Data to examine:
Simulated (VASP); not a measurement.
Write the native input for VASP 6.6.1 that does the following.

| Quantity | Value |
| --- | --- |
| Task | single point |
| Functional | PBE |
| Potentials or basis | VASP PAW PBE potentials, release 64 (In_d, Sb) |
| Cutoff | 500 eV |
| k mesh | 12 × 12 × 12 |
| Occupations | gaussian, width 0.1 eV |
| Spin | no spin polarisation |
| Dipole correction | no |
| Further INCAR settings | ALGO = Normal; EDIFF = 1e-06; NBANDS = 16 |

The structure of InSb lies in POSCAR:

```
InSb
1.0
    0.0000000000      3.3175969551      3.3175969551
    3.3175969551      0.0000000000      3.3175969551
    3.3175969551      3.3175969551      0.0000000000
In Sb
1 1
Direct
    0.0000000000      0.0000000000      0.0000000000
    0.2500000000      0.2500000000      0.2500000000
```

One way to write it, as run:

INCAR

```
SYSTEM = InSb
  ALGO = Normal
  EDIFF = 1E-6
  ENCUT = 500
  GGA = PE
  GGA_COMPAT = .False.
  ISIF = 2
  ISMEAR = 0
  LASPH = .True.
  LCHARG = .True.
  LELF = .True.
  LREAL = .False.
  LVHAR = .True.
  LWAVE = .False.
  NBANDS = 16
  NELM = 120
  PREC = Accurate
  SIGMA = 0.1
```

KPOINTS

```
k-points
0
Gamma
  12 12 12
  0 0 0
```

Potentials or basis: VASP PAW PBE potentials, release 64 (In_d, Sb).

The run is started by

Work instruction: Return nothing but the lines from the first line of the listing through the line with "Potentials or basis: VASP", please, keeping every one of them unchanged.

Written solution:
Simulated (VASP); not a measurement.
Write the native input for VASP 6.6.1 that does the following.

| Quantity | Value |
| --- | --- |
| Task | single point |
| Functional | PBE |
| Potentials or basis | VASP PAW PBE potentials, release 64 (In_d, Sb) |
| Cutoff | 500 eV |
| k mesh | 12 × 12 × 12 |
| Occupations | gaussian, width 0.1 eV |
| Spin | no spin polarisation |
| Dipole correction | no |
| Further INCAR settings | ALGO = Normal; EDIFF = 1e-06; NBANDS = 16 |

The structure of InSb lies in POSCAR:

```
InSb
1.0
    0.0000000000      3.3175969551      3.3175969551
    3.3175969551      0.0000000000      3.3175969551
    3.3175969551      3.3175969551      0.0000000000
In Sb
1 1
Direct
    0.0000000000      0.0000000000      0.0000000000
    0.2500000000      0.2500000000      0.2500000000
```

One way to write it, as run:

INCAR

```
SYSTEM = InSb
  ALGO = Normal
  EDIFF = 1E-6
  ENCUT = 500
  GGA = PE
  GGA_COMPAT = .False.
  ISIF = 2
  ISMEAR = 0
  LASPH = .True.
  LCHARG = .True.
  LELF = .True.
  LREAL = .False.
  LVHAR = .True.
  LWAVE = .False.
  NBANDS = 16
  NELM = 120
  PREC = Accurate
  SIGMA = 0.1
```

KPOINTS

```
k-points
0
Gamma
  12 12 12
  0 0 0
```

Potentials or basis: VASP PAW PBE potentials, release 64 (In_d, Sb).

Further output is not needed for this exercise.